= Entries provided =
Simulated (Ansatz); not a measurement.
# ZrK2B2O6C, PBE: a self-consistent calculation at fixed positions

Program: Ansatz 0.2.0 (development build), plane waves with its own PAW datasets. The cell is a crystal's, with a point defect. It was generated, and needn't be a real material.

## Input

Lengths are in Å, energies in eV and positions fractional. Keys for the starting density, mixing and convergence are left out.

= Work task =
What's needed is a word-for-word restatement of all the entries.

= Response area =
Simulated (Ansatz); not a measurement.
# ZrK2B2O6C, PBE: a self-consistent calculation at fixed positions

Program: Ansatz 0.2.0 (development build), plane waves with its own PAW datasets. The cell is a crystal's, with a point defect. It was generated, and needn't be a real material.

## Input

Lengths are in Å, energies in eV and positions fractional. Keys for the starting density, mixing and convergence are left out.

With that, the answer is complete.